**ENTRIES SUPPLIED:**
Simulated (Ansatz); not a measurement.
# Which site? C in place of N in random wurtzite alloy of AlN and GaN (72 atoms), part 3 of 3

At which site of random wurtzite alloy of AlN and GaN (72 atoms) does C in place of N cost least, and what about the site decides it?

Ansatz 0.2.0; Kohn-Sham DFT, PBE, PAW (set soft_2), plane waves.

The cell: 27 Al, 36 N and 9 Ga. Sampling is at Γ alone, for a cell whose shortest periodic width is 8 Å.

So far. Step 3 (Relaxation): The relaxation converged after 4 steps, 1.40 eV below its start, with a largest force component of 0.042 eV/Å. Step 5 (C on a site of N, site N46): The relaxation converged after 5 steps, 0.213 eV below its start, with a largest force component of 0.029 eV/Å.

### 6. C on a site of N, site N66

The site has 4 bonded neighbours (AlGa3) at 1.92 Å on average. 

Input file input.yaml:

**WORK REQUEST:** Here the job is to set down exactly the lines of the material above that fall between the one with "The cell: 27" and the one with "The site has", inclusive, and nothing beyond them.

**WRITTEN REPLY:**
The cell: 27 Al, 36 N and 9 Ga. Sampling is at Γ alone, for a cell whose shortest periodic width is 8 Å.

So far. Step 3 (Relaxation): The relaxation converged after 4 steps, 1.40 eV below its start, with a largest force component of 0.042 eV/Å. Step 5 (C on a site of N, site N46): The relaxation converged after 5 steps, 0.213 eV below its start, with a largest force component of 0.029 eV/Å.

### 6. C on a site of N, site N66

The site has 4 bonded neighbours (AlGa3) at 1.92 Å on average. 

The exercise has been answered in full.